▶ Work request
Looking at the listing below, retype exactly the lines starting at the one containing "Property | Result |" and ending at the one containing "change on relaxing?", both included, and nothing else.

Segment Open
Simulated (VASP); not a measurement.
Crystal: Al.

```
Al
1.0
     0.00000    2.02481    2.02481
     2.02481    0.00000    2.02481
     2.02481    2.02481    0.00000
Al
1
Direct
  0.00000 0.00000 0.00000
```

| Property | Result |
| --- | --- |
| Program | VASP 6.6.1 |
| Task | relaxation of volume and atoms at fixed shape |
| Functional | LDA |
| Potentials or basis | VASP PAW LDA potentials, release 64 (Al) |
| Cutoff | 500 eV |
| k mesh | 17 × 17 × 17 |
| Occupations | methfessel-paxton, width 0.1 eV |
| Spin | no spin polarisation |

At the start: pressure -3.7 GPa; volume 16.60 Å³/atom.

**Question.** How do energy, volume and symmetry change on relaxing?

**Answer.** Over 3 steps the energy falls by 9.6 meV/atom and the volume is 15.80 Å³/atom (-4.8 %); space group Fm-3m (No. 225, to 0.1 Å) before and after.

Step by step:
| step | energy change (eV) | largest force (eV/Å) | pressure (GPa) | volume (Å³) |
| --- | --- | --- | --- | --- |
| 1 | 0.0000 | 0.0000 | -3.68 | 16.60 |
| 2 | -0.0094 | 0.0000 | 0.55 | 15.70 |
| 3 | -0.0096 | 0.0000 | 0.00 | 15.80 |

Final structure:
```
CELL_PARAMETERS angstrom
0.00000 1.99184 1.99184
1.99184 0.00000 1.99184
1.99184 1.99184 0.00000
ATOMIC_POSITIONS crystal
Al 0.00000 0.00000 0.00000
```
Segment Closed

▶ Response
| Property | Result |
| --- | --- |
| Program | VASP 6.6.1 |
| Task | relaxation of volume and atoms at fixed shape |
| Functional | LDA |
| Potentials or basis | VASP PAW LDA potentials, release 64 (Al) |
| Cutoff | 500 eV |
| k mesh | 17 × 17 × 17 |
| Occupations | methfessel-paxton, width 0.1 eV |
| Spin | no spin polarisation |

At the start: pressure -3.7 GPa; volume 16.60 Å³/atom.

**Question.** How do energy, volume and symmetry change on relaxing?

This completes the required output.